══════════════════════════════
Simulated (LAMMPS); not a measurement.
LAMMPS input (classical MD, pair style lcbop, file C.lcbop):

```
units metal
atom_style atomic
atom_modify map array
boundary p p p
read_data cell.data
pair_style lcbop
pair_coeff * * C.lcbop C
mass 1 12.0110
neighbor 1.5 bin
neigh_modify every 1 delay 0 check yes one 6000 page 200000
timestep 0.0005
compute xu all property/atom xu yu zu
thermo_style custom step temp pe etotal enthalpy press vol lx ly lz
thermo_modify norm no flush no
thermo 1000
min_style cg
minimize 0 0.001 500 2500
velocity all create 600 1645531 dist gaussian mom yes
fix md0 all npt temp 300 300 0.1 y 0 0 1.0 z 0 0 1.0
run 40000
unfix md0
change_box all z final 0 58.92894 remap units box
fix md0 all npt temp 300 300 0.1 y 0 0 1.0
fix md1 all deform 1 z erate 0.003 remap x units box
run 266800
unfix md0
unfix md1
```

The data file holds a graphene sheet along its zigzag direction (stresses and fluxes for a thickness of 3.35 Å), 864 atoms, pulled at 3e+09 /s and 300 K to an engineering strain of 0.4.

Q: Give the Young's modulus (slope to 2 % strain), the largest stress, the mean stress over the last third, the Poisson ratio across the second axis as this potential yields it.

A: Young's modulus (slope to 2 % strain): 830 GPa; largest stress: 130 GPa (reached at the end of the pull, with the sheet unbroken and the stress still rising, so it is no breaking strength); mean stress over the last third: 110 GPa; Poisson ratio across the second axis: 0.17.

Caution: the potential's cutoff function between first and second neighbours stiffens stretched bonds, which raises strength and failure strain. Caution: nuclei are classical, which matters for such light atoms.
══════════════════════════════

The answer must hold exactly the lines of the entries above, from the first line through the line that contains "The data file", and no others.

◆ Written response
Simulated (LAMMPS); not a measurement.
LAMMPS input (classical MD, pair style lcbop, file C.lcbop):

```
units metal
atom_style atomic
atom_modify map array
boundary p p p
read_data cell.data
pair_style lcbop
pair_coeff * * C.lcbop C
mass 1 12.0110
neighbor 1.5 bin
neigh_modify every 1 delay 0 check yes one 6000 page 200000
timestep 0.0005
compute xu all property/atom xu yu zu
thermo_style custom step temp pe etotal enthalpy press vol lx ly lz
thermo_modify norm no flush no
thermo 1000
min_style cg
minimize 0 0.001 500 2500
velocity all create 600 1645531 dist gaussian mom yes
fix md0 all npt temp 300 300 0.1 y 0 0 1.0 z 0 0 1.0
run 40000
unfix md0
change_box all z final 0 58.92894 remap units box
fix md0 all npt temp 300 300 0.1 y 0 0 1.0
fix md1 all deform 1 z erate 0.003 remap x units box
run 266800
unfix md0
unfix md1
```

The data file holds a graphene sheet along its zigzag direction (stresses and fluxes for a thickness of 3.35 Å), 864 atoms, pulled at 3e+09 /s and 300 K to an engineering strain of 0.4.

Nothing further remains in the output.